========

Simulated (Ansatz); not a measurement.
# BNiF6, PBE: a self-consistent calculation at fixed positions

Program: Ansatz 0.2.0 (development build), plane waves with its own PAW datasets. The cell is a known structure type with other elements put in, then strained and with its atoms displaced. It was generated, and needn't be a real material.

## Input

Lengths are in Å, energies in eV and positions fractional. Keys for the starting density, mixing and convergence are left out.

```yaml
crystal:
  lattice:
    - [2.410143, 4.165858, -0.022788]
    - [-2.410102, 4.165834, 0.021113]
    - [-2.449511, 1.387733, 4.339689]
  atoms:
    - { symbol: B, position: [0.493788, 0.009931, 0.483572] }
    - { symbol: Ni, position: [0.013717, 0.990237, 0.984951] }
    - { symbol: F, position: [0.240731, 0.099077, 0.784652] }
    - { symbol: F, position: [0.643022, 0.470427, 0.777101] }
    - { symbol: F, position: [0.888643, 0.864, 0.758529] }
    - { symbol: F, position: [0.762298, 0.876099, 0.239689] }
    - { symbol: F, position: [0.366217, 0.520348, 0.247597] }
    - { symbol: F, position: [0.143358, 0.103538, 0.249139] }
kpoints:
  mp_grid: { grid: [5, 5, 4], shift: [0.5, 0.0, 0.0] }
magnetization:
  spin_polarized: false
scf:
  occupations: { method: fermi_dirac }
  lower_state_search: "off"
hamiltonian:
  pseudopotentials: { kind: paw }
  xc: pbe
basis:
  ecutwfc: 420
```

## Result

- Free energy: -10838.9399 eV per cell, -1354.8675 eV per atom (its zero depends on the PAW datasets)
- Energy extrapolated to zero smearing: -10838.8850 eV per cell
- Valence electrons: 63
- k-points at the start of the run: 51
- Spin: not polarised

========

#### Assignment:
Lines from the start of the material above through the line containing "- k-points at the start of the run: 51" are to be duplicated exactly, and only those.

#### Task response:
Simulated (Ansatz); not a measurement.
# BNiF6, PBE: a self-consistent calculation at fixed positions

Program: Ansatz 0.2.0 (development build), plane waves with its own PAW datasets. The cell is a known structure type with other elements put in, then strained and with its atoms displaced. It was generated, and needn't be a real material.

## Input

Lengths are in Å, energies in eV and positions fractional. Keys for the starting density, mixing and convergence are left out.

```yaml
crystal:
  lattice:
    - [2.410143, 4.165858, -0.022788]
    - [-2.410102, 4.165834, 0.021113]
    - [-2.449511, 1.387733, 4.339689]
  atoms:
    - { symbol: B, position: [0.493788, 0.009931, 0.483572] }
    - { symbol: Ni, position: [0.013717, 0.990237, 0.984951] }
    - { symbol: F, position: [0.240731, 0.099077, 0.784652] }
    - { symbol: F, position: [0.643022, 0.470427, 0.777101] }
    - { symbol: F, position: [0.888643, 0.864, 0.758529] }
    - { symbol: F, position: [0.762298, 0.876099, 0.239689] }
    - { symbol: F, position: [0.366217, 0.520348, 0.247597] }
    - { symbol: F, position: [0.143358, 0.103538, 0.249139] }
kpoints:
  mp_grid: { grid: [5, 5, 4], shift: [0.5, 0.0, 0.0] }
magnetization:
  spin_polarized: false
scf:
  occupations: { method: fermi_dirac }
  lower_state_search: "off"
hamiltonian:
  pseudopotentials: { kind: paw }
  xc: pbe
basis:
  ecutwfc: 420
```

## Result

- Free energy: -10838.9399 eV per cell, -1354.8675 eV per atom (its zero depends on the PAW datasets)
- Energy extrapolated to zero smearing: -10838.8850 eV per cell
- Valence electrons: 63
- k-points at the start of the run: 51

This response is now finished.